——
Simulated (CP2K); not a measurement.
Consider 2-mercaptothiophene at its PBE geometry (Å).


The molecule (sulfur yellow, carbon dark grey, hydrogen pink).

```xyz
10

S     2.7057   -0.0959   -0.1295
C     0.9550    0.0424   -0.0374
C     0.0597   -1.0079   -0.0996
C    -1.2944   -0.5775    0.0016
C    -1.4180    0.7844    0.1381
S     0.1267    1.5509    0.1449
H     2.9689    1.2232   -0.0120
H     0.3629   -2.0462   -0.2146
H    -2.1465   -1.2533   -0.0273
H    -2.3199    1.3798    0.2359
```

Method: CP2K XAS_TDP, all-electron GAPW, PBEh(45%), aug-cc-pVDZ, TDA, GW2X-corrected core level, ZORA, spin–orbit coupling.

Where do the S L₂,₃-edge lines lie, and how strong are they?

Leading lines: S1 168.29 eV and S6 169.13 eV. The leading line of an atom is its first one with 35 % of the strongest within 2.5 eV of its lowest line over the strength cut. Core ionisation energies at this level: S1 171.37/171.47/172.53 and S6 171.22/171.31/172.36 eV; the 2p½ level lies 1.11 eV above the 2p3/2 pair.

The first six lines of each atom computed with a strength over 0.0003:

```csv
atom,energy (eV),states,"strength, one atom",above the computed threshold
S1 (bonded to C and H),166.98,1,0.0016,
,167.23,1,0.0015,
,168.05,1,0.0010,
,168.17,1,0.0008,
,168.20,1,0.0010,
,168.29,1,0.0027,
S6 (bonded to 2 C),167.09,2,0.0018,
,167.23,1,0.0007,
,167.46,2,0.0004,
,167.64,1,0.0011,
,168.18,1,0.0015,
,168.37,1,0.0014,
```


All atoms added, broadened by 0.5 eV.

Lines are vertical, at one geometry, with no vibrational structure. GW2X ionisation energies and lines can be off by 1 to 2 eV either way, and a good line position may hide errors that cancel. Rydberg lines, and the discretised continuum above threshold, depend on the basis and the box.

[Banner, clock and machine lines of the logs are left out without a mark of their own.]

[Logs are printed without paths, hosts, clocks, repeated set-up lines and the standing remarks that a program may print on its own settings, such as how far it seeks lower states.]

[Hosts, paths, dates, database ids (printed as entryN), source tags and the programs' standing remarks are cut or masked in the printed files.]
——

Work instruction
Look above for the line containing "[Banner, clock and" and the line containing "[Logs are printed". Transcribe both, with the lines between them, exactly.

Reply
[Banner, clock and machine lines of the logs are left out without a mark of their own.]

[Logs are printed without paths, hosts, clocks, repeated set-up lines and the standing remarks that a program may print on its own settings, such as how far it seeks lower states.]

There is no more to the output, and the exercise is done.